◆ ◆ ◆ ◆

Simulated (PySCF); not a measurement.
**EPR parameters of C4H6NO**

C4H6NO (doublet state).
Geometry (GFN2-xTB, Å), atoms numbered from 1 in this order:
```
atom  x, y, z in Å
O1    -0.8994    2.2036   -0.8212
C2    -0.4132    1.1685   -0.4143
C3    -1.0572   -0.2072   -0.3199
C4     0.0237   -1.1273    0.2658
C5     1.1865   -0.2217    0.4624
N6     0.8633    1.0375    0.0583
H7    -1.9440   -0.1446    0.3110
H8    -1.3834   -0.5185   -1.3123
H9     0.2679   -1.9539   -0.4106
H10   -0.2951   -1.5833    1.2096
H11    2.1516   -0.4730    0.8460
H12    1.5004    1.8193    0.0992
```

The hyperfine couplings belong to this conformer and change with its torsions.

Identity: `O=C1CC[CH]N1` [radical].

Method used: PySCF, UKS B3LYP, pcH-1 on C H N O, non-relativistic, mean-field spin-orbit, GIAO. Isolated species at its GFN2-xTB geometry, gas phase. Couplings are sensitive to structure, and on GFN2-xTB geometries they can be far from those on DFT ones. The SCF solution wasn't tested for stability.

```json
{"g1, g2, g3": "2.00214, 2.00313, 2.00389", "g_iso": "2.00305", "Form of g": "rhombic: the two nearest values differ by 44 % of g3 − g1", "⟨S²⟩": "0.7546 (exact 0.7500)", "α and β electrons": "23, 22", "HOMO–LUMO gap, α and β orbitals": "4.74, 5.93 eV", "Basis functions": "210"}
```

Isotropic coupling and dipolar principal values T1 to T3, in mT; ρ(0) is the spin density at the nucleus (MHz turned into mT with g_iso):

◆ ◆ ◆ ◆

**WORK TASK**:
Please reproduce the records above in their entirety, exactly as given.

**TASK RESULT**:
Simulated (PySCF); not a measurement.
**EPR parameters of C4H6NO**

C4H6NO (doublet state).
Geometry (GFN2-xTB, Å), atoms numbered from 1 in this order:
```
atom  x, y, z in Å
O1    -0.8994    2.2036   -0.8212
C2    -0.4132    1.1685   -0.4143
C3    -1.0572   -0.2072   -0.3199
C4     0.0237   -1.1273    0.2658
C5     1.1865   -0.2217    0.4624
N6     0.8633    1.0375    0.0583
H7    -1.9440   -0.1446    0.3110
H8    -1.3834   -0.5185   -1.3123
H9     0.2679   -1.9539   -0.4106
H10   -0.2951   -1.5833    1.2096
H11    2.1516   -0.4730    0.8460
H12    1.5004    1.8193    0.0992
```

The hyperfine couplings belong to this conformer and change with its torsions.

Identity: `O=C1CC[CH]N1` [radical].

Method used: PySCF, UKS B3LYP, pcH-1 on C H N O, non-relativistic, mean-field spin-orbit, GIAO. Isolated species at its GFN2-xTB geometry, gas phase. Couplings are sensitive to structure, and on GFN2-xTB geometries they can be far from those on DFT ones. The SCF solution wasn't tested for stability.

```json
{"g1, g2, g3": "2.00214, 2.00313, 2.00389", "g_iso": "2.00305", "Form of g": "rhombic: the two nearest values differ by 44 % of g3 − g1", "⟨S²⟩": "0.7546 (exact 0.7500)", "α and β electrons": "23, 22", "HOMO–LUMO gap, α and β orbitals": "4.74, 5.93 eV", "Basis functions": "210"}
```

Isotropic coupling and dipolar principal values T1 to T3, in mT; ρ(0) is the spin density at the nucleus (MHz turned into mT with g_iso):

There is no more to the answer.